- _Work request_
Only one stretch of the data below is needed. Output the lines from the one with "Item | Value |" up to and including the one with "sublattice | 29 meV |", exactly as they stand.

- _Excerpted data_
......

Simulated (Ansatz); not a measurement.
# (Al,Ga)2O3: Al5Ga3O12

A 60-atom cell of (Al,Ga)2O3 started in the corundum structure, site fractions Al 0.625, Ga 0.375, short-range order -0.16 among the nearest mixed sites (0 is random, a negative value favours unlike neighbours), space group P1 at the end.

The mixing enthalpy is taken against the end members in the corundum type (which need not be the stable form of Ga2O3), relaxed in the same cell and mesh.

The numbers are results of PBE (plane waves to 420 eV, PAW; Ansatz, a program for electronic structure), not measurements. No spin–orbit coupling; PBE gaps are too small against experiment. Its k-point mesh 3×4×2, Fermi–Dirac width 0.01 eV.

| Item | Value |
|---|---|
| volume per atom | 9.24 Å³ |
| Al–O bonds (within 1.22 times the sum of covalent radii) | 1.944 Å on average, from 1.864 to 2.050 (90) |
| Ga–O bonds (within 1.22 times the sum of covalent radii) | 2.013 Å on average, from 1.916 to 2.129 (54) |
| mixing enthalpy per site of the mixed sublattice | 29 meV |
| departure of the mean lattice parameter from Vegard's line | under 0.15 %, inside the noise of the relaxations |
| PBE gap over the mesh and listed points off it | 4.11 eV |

......

- _Response box_
| Item | Value |
|---|---|
| volume per atom | 9.24 Å³ |
| Al–O bonds (within 1.22 times the sum of covalent radii) | 1.944 Å on average, from 1.864 to 2.050 (90) |
| Ga–O bonds (within 1.22 times the sum of covalent radii) | 2.013 Å on average, from 1.916 to 2.129 (54) |
| mixing enthalpy per site of the mixed sublattice | 29 meV |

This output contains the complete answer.